§ **Required action**: The expected output is a verbatim reprint of the lines from the beginning of the data that follows through the line that contains "### 3 The quartet".

══ Data ══

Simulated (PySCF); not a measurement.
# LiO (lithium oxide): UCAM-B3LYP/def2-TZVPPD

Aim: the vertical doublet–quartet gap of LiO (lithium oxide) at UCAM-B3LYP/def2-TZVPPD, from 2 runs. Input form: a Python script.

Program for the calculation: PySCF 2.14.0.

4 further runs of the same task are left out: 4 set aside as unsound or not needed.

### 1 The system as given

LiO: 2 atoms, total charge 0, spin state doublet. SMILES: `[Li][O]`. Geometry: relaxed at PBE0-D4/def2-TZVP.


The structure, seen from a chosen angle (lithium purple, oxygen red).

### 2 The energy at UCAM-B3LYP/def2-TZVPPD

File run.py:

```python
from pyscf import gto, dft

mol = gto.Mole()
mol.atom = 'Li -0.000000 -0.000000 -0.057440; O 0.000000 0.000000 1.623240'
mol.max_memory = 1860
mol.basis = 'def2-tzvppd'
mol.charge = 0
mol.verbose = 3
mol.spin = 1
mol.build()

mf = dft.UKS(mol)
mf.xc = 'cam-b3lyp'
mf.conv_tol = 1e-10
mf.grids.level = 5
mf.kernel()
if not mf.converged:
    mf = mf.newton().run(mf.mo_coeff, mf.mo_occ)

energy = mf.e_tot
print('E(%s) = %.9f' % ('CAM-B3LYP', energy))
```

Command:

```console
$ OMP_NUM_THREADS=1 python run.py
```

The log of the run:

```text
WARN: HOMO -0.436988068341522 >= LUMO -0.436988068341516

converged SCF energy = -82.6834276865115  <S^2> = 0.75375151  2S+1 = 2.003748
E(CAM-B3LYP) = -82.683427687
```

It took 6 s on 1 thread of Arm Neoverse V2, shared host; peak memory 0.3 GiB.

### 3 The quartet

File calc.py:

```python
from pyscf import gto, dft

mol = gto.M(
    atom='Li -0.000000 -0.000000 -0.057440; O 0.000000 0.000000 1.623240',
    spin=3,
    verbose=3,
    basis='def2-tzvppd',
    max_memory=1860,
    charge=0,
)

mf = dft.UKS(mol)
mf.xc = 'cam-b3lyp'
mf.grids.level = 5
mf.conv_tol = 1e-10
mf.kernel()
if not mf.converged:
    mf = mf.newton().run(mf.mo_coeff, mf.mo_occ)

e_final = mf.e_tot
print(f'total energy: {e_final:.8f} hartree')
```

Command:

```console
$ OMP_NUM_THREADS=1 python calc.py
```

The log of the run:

═══

§ **Response box**:
Simulated (PySCF); not a measurement.
# LiO (lithium oxide): UCAM-B3LYP/def2-TZVPPD

Aim: the vertical doublet–quartet gap of LiO (lithium oxide) at UCAM-B3LYP/def2-TZVPPD, from 2 runs. Input form: a Python script.

Program for the calculation: PySCF 2.14.0.

4 further runs of the same task are left out: 4 set aside as unsound or not needed.

### 1 The system as given

LiO: 2 atoms, total charge 0, spin state doublet. SMILES: `[Li][O]`. Geometry: relaxed at PBE0-D4/def2-TZVP.


The structure, seen from a chosen angle (lithium purple, oxygen red).

### 2 The energy at UCAM-B3LYP/def2-TZVPPD

File run.py:

```python
from pyscf import gto, dft

mol = gto.Mole()
mol.atom = 'Li -0.000000 -0.000000 -0.057440; O 0.000000 0.000000 1.623240'
mol.max_memory = 1860
mol.basis = 'def2-tzvppd'
mol.charge = 0
mol.verbose = 3
mol.spin = 1
mol.build()

mf = dft.UKS(mol)
mf.xc = 'cam-b3lyp'
mf.conv_tol = 1e-10
mf.grids.level = 5
mf.kernel()
if not mf.converged:
    mf = mf.newton().run(mf.mo_coeff, mf.mo_occ)

energy = mf.e_tot
print('E(%s) = %.9f' % ('CAM-B3LYP', energy))
```

Command:

```console
$ OMP_NUM_THREADS=1 python run.py
```

The log of the run:

```text
WARN: HOMO -0.436988068341522 >= LUMO -0.436988068341516

converged SCF energy = -82.6834276865115  <S^2> = 0.75375151  2S+1 = 2.003748
E(CAM-B3LYP) = -82.683427687
```

It took 6 s on 1 thread of Arm Neoverse V2, shared host; peak memory 0.3 GiB.

### 3 The quartet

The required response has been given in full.